→ **BRIEF**
Please give the data again exactly, with no line dropped.

→ **DATA**
::::

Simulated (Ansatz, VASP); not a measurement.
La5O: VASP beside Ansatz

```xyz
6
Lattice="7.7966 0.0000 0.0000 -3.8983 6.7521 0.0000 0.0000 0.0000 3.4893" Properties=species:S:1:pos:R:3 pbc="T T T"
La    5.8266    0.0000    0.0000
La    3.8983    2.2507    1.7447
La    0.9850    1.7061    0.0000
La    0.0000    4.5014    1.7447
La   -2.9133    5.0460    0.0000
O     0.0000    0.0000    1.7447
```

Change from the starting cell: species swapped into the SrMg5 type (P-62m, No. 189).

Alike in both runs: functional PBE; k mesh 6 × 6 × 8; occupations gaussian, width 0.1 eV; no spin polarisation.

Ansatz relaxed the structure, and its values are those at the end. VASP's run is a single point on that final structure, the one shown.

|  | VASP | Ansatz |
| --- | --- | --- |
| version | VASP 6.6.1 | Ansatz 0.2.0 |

::::

→ **ANSWER BOX**
Simulated (Ansatz, VASP); not a measurement.
La5O: VASP beside Ansatz

```xyz
6
Lattice="7.7966 0.0000 0.0000 -3.8983 6.7521 0.0000 0.0000 0.0000 3.4893" Properties=species:S:1:pos:R:3 pbc="T T T"
La    5.8266    0.0000    0.0000
La    3.8983    2.2507    1.7447
La    0.9850    1.7061    0.0000
La    0.0000    4.5014    1.7447
La   -2.9133    5.0460    0.0000
O     0.0000    0.0000    1.7447
```

Change from the starting cell: species swapped into the SrMg5 type (P-62m, No. 189).

Alike in both runs: functional PBE; k mesh 6 × 6 × 8; occupations gaussian, width 0.1 eV; no spin polarisation.

Ansatz relaxed the structure, and its values are those at the end. VASP's run is a single point on that final structure, the one shown.

|  | VASP | Ansatz |
| --- | --- | --- |
| version | VASP 6.6.1 | Ansatz 0.2.0 |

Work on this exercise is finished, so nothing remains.